▸ **WORK ORDER**: Quote the records below word for word, please, from the very first line through the one that contains "- 0.750, PBE γ (mJ/m²): 1930", and nothing beyond it.

☆ ☆ ☆ ☆ ☆

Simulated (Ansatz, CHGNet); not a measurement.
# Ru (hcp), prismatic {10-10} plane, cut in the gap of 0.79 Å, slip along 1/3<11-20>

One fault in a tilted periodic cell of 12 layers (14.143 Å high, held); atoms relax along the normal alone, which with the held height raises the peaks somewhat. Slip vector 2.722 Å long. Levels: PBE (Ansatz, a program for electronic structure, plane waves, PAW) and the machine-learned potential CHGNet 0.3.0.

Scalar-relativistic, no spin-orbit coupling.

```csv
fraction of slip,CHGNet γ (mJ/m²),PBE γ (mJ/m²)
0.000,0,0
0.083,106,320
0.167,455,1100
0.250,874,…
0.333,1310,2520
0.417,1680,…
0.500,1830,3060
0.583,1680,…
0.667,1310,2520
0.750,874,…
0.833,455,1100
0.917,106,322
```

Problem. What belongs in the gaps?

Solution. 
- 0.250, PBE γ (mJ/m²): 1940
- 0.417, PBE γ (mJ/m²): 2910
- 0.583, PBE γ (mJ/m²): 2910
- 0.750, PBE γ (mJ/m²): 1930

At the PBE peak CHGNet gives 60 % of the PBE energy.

☆ ☆ ☆ ☆ ☆

▸ **EXERCISE ANSWER**:
Simulated (Ansatz, CHGNet); not a measurement.
# Ru (hcp), prismatic {10-10} plane, cut in the gap of 0.79 Å, slip along 1/3<11-20>

One fault in a tilted periodic cell of 12 layers (14.143 Å high, held); atoms relax along the normal alone, which with the held height raises the peaks somewhat. Slip vector 2.722 Å long. Levels: PBE (Ansatz, a program for electronic structure, plane waves, PAW) and the machine-learned potential CHGNet 0.3.0.

Scalar-relativistic, no spin-orbit coupling.

```csv
fraction of slip,CHGNet γ (mJ/m²),PBE γ (mJ/m²)
0.000,0,0
0.083,106,320
0.167,455,1100
0.250,874,…
0.333,1310,2520
0.417,1680,…
0.500,1830,3060
0.583,1680,…
0.667,1310,2520
0.750,874,…
0.833,455,1100
0.917,106,322
```

Problem. What belongs in the gaps?

Solution. 
- 0.250, PBE γ (mJ/m²): 1940
- 0.417, PBE γ (mJ/m²): 2910
- 0.583, PBE γ (mJ/m²): 2910
- 0.750, PBE γ (mJ/m²): 1930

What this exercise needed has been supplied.